— WORK REQUEST —
Below are the records; restate word for word the lines from the first through the one containing "A level has", and only those.

— GIVEN INFORMATION —
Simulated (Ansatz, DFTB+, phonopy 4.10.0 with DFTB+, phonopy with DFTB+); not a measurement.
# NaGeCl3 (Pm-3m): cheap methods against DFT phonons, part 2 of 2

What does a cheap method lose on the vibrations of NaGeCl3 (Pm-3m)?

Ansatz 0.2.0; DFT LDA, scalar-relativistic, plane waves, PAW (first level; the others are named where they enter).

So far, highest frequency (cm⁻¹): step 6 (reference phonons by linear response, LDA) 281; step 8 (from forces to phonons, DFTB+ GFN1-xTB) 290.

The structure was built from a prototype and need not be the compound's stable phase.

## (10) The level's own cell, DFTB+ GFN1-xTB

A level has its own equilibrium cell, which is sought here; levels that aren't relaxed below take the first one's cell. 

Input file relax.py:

— ANSWER AREA —
Simulated (Ansatz, DFTB+, phonopy 4.10.0 with DFTB+, phonopy with DFTB+); not a measurement.
# NaGeCl3 (Pm-3m): cheap methods against DFT phonons, part 2 of 2

What does a cheap method lose on the vibrations of NaGeCl3 (Pm-3m)?

Ansatz 0.2.0; DFT LDA, scalar-relativistic, plane waves, PAW (first level; the others are named where they enter).

So far, highest frequency (cm⁻¹): step 6 (reference phonons by linear response, LDA) 281; step 8 (from forces to phonons, DFTB+ GFN1-xTB) 290.

The structure was built from a prototype and need not be the compound's stable phase.

## (10) The level's own cell, DFTB+ GFN1-xTB

A level has its own equilibrium cell, which is sought here; levels that aren't relaxed below take the first one's cell. 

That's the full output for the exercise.